Records shown:
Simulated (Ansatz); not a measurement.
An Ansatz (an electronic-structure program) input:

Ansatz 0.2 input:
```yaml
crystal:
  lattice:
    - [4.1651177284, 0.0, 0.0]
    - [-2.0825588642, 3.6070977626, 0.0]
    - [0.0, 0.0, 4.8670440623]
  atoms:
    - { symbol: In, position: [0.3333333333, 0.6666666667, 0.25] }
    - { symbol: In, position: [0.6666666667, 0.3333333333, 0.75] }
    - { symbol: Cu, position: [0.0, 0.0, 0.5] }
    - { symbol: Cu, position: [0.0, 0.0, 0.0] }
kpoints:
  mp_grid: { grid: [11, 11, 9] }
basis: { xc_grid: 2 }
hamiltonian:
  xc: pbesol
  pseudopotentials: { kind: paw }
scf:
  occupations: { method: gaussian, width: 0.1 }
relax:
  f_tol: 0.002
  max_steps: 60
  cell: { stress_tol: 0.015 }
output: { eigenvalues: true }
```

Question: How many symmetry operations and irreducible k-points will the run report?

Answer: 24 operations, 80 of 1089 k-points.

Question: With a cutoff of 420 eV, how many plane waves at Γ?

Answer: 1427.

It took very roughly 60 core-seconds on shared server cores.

Required action:
All entries must be repeated exactly.

Written response:
Simulated (Ansatz); not a measurement.
An Ansatz (an electronic-structure program) input:

Ansatz 0.2 input:
```yaml
crystal:
  lattice:
    - [4.1651177284, 0.0, 0.0]
    - [-2.0825588642, 3.6070977626, 0.0]
    - [0.0, 0.0, 4.8670440623]
  atoms:
    - { symbol: In, position: [0.3333333333, 0.6666666667, 0.25] }
    - { symbol: In, position: [0.6666666667, 0.3333333333, 0.75] }
    - { symbol: Cu, position: [0.0, 0.0, 0.5] }
    - { symbol: Cu, position: [0.0, 0.0, 0.0] }
kpoints:
  mp_grid: { grid: [11, 11, 9] }
basis: { xc_grid: 2 }
hamiltonian:
  xc: pbesol
  pseudopotentials: { kind: paw }
scf:
  occupations: { method: gaussian, width: 0.1 }
relax:
  f_tol: 0.002
  max_steps: 60
  cell: { stress_tol: 0.015 }
output: { eigenvalues: true }
```

Question: How many symmetry operations and irreducible k-points will the run report?

Answer: 24 operations, 80 of 1089 k-points.

Question: With a cutoff of 420 eV, how many plane waves at Γ?

Answer: 1427.

It took very roughly 60 core-seconds on shared server cores.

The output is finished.